> [WORK ORDER]: Please return each of the entries that follow, unchanged in every word.

> [DATA SHOWN]:
▬▬▬▬▬▬▬▬▬▬

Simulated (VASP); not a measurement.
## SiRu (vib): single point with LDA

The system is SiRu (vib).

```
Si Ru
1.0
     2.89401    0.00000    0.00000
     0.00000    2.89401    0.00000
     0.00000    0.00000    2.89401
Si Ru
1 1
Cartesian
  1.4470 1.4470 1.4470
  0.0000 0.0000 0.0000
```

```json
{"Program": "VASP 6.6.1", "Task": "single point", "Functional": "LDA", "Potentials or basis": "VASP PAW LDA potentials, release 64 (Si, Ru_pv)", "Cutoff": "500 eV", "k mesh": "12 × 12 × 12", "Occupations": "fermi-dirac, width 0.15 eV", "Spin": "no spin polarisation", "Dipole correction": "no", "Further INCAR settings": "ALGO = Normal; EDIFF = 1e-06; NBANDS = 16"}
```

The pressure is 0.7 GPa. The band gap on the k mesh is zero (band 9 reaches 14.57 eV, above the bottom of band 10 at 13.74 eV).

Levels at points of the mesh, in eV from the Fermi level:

▬▬▬▬▬▬▬▬▬▬

> [PROBLEM SOLUTION]:
Simulated (VASP); not a measurement.
## SiRu (vib): single point with LDA

The system is SiRu (vib).

```
Si Ru
1.0
     2.89401    0.00000    0.00000
     0.00000    2.89401    0.00000
     0.00000    0.00000    2.89401
Si Ru
1 1
Cartesian
  1.4470 1.4470 1.4470
  0.0000 0.0000 0.0000
```

```json
{"Program": "VASP 6.6.1", "Task": "single point", "Functional": "LDA", "Potentials or basis": "VASP PAW LDA potentials, release 64 (Si, Ru_pv)", "Cutoff": "500 eV", "k mesh": "12 × 12 × 12", "Occupations": "fermi-dirac, width 0.15 eV", "Spin": "no spin polarisation", "Dipole correction": "no", "Further INCAR settings": "ALGO = Normal; EDIFF = 1e-06; NBANDS = 16"}
```

The pressure is 0.7 GPa. The band gap on the k mesh is zero (band 9 reaches 14.57 eV, above the bottom of band 10 at 13.74 eV).

Levels at points of the mesh, in eV from the Fermi level:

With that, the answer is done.